INFORMATION SUPPLIED:
========
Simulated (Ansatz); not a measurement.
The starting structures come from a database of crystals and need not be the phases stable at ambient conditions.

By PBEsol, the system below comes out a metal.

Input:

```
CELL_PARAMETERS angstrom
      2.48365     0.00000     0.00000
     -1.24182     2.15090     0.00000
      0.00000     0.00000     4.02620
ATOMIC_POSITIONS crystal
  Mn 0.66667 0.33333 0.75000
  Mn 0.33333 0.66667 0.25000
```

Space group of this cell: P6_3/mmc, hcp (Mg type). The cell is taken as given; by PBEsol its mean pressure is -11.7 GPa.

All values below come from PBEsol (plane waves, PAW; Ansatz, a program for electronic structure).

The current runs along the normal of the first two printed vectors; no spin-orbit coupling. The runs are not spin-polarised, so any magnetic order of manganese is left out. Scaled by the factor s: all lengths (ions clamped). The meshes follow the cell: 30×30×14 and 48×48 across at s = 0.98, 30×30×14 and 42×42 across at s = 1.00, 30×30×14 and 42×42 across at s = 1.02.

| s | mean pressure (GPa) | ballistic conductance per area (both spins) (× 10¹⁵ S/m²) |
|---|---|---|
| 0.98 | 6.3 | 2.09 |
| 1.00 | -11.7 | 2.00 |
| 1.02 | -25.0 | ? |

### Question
========

WORK ORDER: Exactly as they appear above, copy out all the records.

EXERCISE RESPONSE:
Simulated (Ansatz); not a measurement.
The starting structures come from a database of crystals and need not be the phases stable at ambient conditions.

By PBEsol, the system below comes out a metal.

Input:

```
CELL_PARAMETERS angstrom
      2.48365     0.00000     0.00000
     -1.24182     2.15090     0.00000
      0.00000     0.00000     4.02620
ATOMIC_POSITIONS crystal
  Mn 0.66667 0.33333 0.75000
  Mn 0.33333 0.66667 0.25000
```

Space group of this cell: P6_3/mmc, hcp (Mg type). The cell is taken as given; by PBEsol its mean pressure is -11.7 GPa.

All values below come from PBEsol (plane waves, PAW; Ansatz, a program for electronic structure).

The current runs along the normal of the first two printed vectors; no spin-orbit coupling. The runs are not spin-polarised, so any magnetic order of manganese is left out. Scaled by the factor s: all lengths (ions clamped). The meshes follow the cell: 30×30×14 and 48×48 across at s = 0.98, 30×30×14 and 42×42 across at s = 1.00, 30×30×14 and 42×42 across at s = 1.02.

| s | mean pressure (GPa) | ballistic conductance per area (both spins) (× 10¹⁵ S/m²) |
|---|---|---|
| 0.98 | 6.3 | 2.09 |
| 1.00 | -11.7 | 2.00 |
| 1.02 | -25.0 | ? |

### Question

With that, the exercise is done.